§ Data for review:

[Start of section]

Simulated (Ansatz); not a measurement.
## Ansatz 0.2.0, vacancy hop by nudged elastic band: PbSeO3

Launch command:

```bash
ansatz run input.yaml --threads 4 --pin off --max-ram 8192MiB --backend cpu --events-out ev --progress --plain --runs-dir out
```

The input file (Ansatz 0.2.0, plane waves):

[End of section]

Set down the records above once more, exactly as they stand.

§ Exercise output:
Simulated (Ansatz); not a measurement.
## Ansatz 0.2.0, vacancy hop by nudged elastic band: PbSeO3

Launch command:

```bash
ansatz run input.yaml --threads 4 --pin off --max-ram 8192MiB --backend cpu --events-out ev --progress --plain --runs-dir out
```

The input file (Ansatz 0.2.0, plane waves):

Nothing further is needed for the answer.